ENTRIES SUPPLIED section start

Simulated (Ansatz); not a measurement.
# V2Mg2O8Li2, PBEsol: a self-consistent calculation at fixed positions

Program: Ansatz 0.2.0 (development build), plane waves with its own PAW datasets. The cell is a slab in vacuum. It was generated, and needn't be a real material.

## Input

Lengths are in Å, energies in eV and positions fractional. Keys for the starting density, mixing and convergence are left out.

ENTRIES SUPPLIED section end

Output the full listing exactly as given.

Simulated (Ansatz); not a measurement.
# V2Mg2O8Li2, PBEsol: a self-consistent calculation at fixed positions

Program: Ansatz 0.2.0 (development build), plane waves with its own PAW datasets. The cell is a slab in vacuum. It was generated, and needn't be a real material.

## Input

Lengths are in Å, energies in eV and positions fractional. Keys for the starting density, mixing and convergence are left out.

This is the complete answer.